** Source information **

------------------------------------------------

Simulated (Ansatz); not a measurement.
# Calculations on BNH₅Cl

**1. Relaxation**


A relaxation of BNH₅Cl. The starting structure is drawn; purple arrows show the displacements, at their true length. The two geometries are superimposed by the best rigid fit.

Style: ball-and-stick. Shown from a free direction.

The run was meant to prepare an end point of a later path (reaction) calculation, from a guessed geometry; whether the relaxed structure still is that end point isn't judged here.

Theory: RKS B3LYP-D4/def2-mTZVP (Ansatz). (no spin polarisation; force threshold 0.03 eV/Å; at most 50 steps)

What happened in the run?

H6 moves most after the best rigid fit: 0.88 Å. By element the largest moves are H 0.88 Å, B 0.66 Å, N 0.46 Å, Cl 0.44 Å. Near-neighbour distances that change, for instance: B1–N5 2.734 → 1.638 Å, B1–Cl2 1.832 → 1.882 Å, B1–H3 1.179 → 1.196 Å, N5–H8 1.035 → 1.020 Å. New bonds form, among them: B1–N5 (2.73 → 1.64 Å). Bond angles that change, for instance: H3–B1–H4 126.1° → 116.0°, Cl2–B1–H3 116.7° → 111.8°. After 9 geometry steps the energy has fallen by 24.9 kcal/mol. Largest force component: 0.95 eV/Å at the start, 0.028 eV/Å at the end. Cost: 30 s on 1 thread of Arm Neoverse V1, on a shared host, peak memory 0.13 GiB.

------------------------------------------------

Please transcribe the records exactly from their first line through the line holding "Style: ball-and-stick. Shown", and leave out all others.

** Solution **
Simulated (Ansatz); not a measurement.
# Calculations on BNH₅Cl

**1. Relaxation**


A relaxation of BNH₅Cl. The starting structure is drawn; purple arrows show the displacements, at their true length. The two geometries are superimposed by the best rigid fit.

Style: ball-and-stick. Shown from a free direction.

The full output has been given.